#### Provided information:
%%
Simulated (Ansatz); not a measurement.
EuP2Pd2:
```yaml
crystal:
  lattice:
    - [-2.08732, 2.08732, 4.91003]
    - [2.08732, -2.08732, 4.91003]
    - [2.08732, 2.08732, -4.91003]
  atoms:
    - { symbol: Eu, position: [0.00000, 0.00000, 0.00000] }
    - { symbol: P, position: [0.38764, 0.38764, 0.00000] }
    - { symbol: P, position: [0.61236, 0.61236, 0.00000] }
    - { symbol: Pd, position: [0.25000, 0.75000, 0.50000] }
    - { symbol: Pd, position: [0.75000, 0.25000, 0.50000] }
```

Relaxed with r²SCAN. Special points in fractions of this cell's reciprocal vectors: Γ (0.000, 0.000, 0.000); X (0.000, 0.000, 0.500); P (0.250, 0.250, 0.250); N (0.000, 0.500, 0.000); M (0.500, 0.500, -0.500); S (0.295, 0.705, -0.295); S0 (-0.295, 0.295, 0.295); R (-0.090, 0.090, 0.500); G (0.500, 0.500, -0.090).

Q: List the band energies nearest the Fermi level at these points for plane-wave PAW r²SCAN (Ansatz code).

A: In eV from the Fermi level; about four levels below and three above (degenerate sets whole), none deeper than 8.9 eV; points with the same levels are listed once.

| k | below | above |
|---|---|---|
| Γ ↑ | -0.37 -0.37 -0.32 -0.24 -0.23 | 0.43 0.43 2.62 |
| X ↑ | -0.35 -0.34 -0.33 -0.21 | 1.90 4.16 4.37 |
%%

#### Brief:
Write the entries out once more, exactly, without dropping a line.

#### Task solution:
Simulated (Ansatz); not a measurement.
EuP2Pd2:
```yaml
crystal:
  lattice:
    - [-2.08732, 2.08732, 4.91003]
    - [2.08732, -2.08732, 4.91003]
    - [2.08732, 2.08732, -4.91003]
  atoms:
    - { symbol: Eu, position: [0.00000, 0.00000, 0.00000] }
    - { symbol: P, position: [0.38764, 0.38764, 0.00000] }
    - { symbol: P, position: [0.61236, 0.61236, 0.00000] }
    - { symbol: Pd, position: [0.25000, 0.75000, 0.50000] }
    - { symbol: Pd, position: [0.75000, 0.25000, 0.50000] }
```

Relaxed with r²SCAN. Special points in fractions of this cell's reciprocal vectors: Γ (0.000, 0.000, 0.000); X (0.000, 0.000, 0.500); P (0.250, 0.250, 0.250); N (0.000, 0.500, 0.000); M (0.500, 0.500, -0.500); S (0.295, 0.705, -0.295); S0 (-0.295, 0.295, 0.295); R (-0.090, 0.090, 0.500); G (0.500, 0.500, -0.090).

Q: List the band energies nearest the Fermi level at these points for plane-wave PAW r²SCAN (Ansatz code).

A: In eV from the Fermi level; about four levels below and three above (degenerate sets whole), none deeper than 8.9 eV; points with the same levels are listed once.

| k | below | above |
|---|---|---|
| Γ ↑ | -0.37 -0.37 -0.32 -0.24 -0.23 | 0.43 0.43 2.62 |
| X ↑ | -0.35 -0.34 -0.33 -0.21 | 1.90 4.16 4.37 |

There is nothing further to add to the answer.